Data shown Block Start

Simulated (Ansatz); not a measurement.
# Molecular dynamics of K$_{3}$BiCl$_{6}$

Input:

Data shown Block End

*Task item*: A word-for-word transcription of the data above is required.

*Answer section*:
Simulated (Ansatz); not a measurement.
# Molecular dynamics of K$_{3}$BiCl$_{6}$

Input:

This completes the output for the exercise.